**Assigned task:** Nothing in the data below may be left out; return all of it exactly.

**Given records:**
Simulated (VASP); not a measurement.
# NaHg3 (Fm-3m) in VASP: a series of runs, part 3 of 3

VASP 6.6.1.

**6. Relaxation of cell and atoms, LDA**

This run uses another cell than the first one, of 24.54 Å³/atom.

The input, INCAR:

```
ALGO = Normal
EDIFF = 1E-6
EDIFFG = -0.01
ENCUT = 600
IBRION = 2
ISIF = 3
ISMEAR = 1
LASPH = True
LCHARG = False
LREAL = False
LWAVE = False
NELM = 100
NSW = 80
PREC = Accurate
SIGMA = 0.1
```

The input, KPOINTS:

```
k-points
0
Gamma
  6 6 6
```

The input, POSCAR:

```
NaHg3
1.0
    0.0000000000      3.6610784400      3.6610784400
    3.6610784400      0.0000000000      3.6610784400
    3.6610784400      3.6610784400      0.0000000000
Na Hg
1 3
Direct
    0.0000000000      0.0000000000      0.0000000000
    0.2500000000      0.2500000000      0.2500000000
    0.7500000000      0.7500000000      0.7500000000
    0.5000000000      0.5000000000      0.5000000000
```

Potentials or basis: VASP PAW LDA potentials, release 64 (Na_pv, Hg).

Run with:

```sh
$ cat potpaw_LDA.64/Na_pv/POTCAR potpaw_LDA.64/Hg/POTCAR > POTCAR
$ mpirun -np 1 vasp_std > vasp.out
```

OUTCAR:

**Answer box:**
Simulated (VASP); not a measurement.
# NaHg3 (Fm-3m) in VASP: a series of runs, part 3 of 3

VASP 6.6.1.

**6. Relaxation of cell and atoms, LDA**

This run uses another cell than the first one, of 24.54 Å³/atom.

The input, INCAR:

```
ALGO = Normal
EDIFF = 1E-6
EDIFFG = -0.01
ENCUT = 600
IBRION = 2
ISIF = 3
ISMEAR = 1
LASPH = True
LCHARG = False
LREAL = False
LWAVE = False
NELM = 100
NSW = 80
PREC = Accurate
SIGMA = 0.1
```

The input, KPOINTS:

```
k-points
0
Gamma
  6 6 6
```

The input, POSCAR:

```
NaHg3
1.0
    0.0000000000      3.6610784400      3.6610784400
    3.6610784400      0.0000000000      3.6610784400
    3.6610784400      3.6610784400      0.0000000000
Na Hg
1 3
Direct
    0.0000000000      0.0000000000      0.0000000000
    0.2500000000      0.2500000000      0.2500000000
    0.7500000000      0.7500000000      0.7500000000
    0.5000000000      0.5000000000      0.5000000000
```

Potentials or basis: VASP PAW LDA potentials, release 64 (Na_pv, Hg).

Run with:

```sh
$ cat potpaw_LDA.64/Na_pv/POTCAR potpaw_LDA.64/Hg/POTCAR > POTCAR
$ mpirun -np 1 vasp_std > vasp.out
```

OUTCAR:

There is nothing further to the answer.